=-=-=-=-=
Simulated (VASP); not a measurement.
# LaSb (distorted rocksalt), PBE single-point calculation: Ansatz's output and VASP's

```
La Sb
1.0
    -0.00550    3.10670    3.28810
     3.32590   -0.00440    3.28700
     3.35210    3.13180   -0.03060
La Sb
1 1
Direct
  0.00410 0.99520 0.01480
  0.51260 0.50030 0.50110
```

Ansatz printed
=-=-=-=-=

# [WORK INSTRUCTION]
For this exercise, all the data must be repeated exactly.

# [ANSWER AREA]
Simulated (VASP); not a measurement.
# LaSb (distorted rocksalt), PBE single-point calculation: Ansatz's output and VASP's

```
La Sb
1.0
    -0.00550    3.10670    3.28810
     3.32590   -0.00440    3.28700
     3.35210    3.13180   -0.03060
La Sb
1 1
Direct
  0.00410 0.99520 0.01480
  0.51260 0.50030 0.50110
```

Ansatz printed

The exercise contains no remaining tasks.